▸ **Work request**
Print exactly the lines below between the line holding "Electronic character: metallic" and the line holding "The workflow started", inclusive, and nothing more.

——————————

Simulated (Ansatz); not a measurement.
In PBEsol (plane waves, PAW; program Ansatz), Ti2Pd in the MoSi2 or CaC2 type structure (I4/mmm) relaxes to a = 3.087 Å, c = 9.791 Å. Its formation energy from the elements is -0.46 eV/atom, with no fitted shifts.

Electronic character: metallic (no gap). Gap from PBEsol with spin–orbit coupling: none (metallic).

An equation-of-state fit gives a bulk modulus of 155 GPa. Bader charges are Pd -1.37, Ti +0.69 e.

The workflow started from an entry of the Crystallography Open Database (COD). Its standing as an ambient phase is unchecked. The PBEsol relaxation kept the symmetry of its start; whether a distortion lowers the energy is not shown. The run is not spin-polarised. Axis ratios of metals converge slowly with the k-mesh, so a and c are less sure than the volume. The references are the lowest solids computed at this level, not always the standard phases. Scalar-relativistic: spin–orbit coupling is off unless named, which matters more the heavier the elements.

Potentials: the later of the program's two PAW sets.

——————————

▸ **Written reply**
Electronic character: metallic (no gap). Gap from PBEsol with spin–orbit coupling: none (metallic).

An equation-of-state fit gives a bulk modulus of 155 GPa. Bader charges are Pd -1.37, Ti +0.69 e.

The workflow started from an entry of the Crystallography Open Database (COD). Its standing as an ambient phase is unchecked. The PBEsol relaxation kept the symmetry of its start; whether a distortion lowers the energy is not shown. The run is not spin-polarised. Axis ratios of metals converge slowly with the k-mesh, so a and c are less sure than the volume. The references are the lowest solids computed at this level, not always the standard phases. Scalar-relativistic: spin–orbit coupling is off unless named, which matters more the heavier the elements.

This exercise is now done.